Segment Open
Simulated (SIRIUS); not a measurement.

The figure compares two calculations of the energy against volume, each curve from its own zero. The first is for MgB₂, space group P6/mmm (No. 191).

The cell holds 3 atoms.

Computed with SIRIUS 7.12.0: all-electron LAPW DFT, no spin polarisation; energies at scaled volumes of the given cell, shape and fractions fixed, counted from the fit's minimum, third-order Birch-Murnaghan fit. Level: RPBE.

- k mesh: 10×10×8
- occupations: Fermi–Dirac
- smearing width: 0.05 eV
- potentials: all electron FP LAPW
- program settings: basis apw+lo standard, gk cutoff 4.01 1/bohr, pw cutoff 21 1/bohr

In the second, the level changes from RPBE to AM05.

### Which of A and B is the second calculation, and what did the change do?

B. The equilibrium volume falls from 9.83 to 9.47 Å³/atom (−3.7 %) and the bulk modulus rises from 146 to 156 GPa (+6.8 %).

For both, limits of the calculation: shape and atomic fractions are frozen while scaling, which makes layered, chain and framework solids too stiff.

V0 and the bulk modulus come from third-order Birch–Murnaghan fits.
Segment Closed

**Action item**
Please repeat every entry, exactly as it was written.

**Response**
Simulated (SIRIUS); not a measurement.

The figure compares two calculations of the energy against volume, each curve from its own zero. The first is for MgB₂, space group P6/mmm (No. 191).

The cell holds 3 atoms.

Computed with SIRIUS 7.12.0: all-electron LAPW DFT, no spin polarisation; energies at scaled volumes of the given cell, shape and fractions fixed, counted from the fit's minimum, third-order Birch-Murnaghan fit. Level: RPBE.

- k mesh: 10×10×8
- occupations: Fermi–Dirac
- smearing width: 0.05 eV
- potentials: all electron FP LAPW
- program settings: basis apw+lo standard, gk cutoff 4.01 1/bohr, pw cutoff 21 1/bohr

In the second, the level changes from RPBE to AM05.

### Which of A and B is the second calculation, and what did the change do?

B. The equilibrium volume falls from 9.83 to 9.47 Å³/atom (−3.7 %) and the bulk modulus rises from 146 to 156 GPa (+6.8 %).

For both, limits of the calculation: shape and atomic fractions are frozen while scaling, which makes layered, chain and framework solids too stiff.

V0 and the bulk modulus come from third-order Birch–Murnaghan fits.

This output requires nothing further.